WORK TASK:
Set down all the entries again, word for word.

+++

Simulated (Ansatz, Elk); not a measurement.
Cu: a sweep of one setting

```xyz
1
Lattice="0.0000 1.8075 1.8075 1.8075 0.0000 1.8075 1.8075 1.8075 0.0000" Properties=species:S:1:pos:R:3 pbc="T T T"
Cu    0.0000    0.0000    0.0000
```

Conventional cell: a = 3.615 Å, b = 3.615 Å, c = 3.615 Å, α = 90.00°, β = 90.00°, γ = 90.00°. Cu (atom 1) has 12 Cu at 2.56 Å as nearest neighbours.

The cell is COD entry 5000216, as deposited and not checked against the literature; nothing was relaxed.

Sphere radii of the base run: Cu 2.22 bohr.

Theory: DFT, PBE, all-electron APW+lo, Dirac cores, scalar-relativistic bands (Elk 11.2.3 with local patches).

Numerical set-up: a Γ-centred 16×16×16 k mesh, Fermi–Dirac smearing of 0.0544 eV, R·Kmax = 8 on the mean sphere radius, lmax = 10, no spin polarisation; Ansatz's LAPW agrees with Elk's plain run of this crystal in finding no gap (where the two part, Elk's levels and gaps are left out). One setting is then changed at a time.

+++

EXERCISE OUTPUT:
Simulated (Ansatz, Elk); not a measurement.
Cu: a sweep of one setting

```xyz
1
Lattice="0.0000 1.8075 1.8075 1.8075 0.0000 1.8075 1.8075 1.8075 0.0000" Properties=species:S:1:pos:R:3 pbc="T T T"
Cu    0.0000    0.0000    0.0000
```

Conventional cell: a = 3.615 Å, b = 3.615 Å, c = 3.615 Å, α = 90.00°, β = 90.00°, γ = 90.00°. Cu (atom 1) has 12 Cu at 2.56 Å as nearest neighbours.

The cell is COD entry 5000216, as deposited and not checked against the literature; nothing was relaxed.

Sphere radii of the base run: Cu 2.22 bohr.

Theory: DFT, PBE, all-electron APW+lo, Dirac cores, scalar-relativistic bands (Elk 11.2.3 with local patches).

Numerical set-up: a Γ-centred 16×16×16 k mesh, Fermi–Dirac smearing of 0.0544 eV, R·Kmax = 8 on the mean sphere radius, lmax = 10, no spin polarisation; Ansatz's LAPW agrees with Elk's plain run of this crystal in finding no gap (where the two part, Elk's levels and gaps are left out). One setting is then changed at a time.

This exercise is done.